§ **Work item**:
Take the listing below and reproduce it in full. Change nothing.

━━━━━ Provided information ━━━━━
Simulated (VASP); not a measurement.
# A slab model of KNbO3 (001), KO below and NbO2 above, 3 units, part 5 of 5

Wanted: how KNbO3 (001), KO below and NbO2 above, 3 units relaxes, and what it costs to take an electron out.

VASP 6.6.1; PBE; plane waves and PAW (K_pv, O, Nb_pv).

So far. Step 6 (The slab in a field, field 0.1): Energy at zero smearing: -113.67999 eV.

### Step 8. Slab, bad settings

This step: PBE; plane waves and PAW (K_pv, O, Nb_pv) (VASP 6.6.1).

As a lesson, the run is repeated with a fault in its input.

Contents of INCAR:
━━━━━

§ **Reply**:
Simulated (VASP); not a measurement.
# A slab model of KNbO3 (001), KO below and NbO2 above, 3 units, part 5 of 5

Wanted: how KNbO3 (001), KO below and NbO2 above, 3 units relaxes, and what it costs to take an electron out.

VASP 6.6.1; PBE; plane waves and PAW (K_pv, O, Nb_pv).

So far. Step 6 (The slab in a field, field 0.1): Energy at zero smearing: -113.67999 eV.

### Step 8. Slab, bad settings

This step: PBE; plane waves and PAW (K_pv, O, Nb_pv) (VASP 6.6.1).

As a lesson, the run is repeated with a fault in its input.

Contents of INCAR:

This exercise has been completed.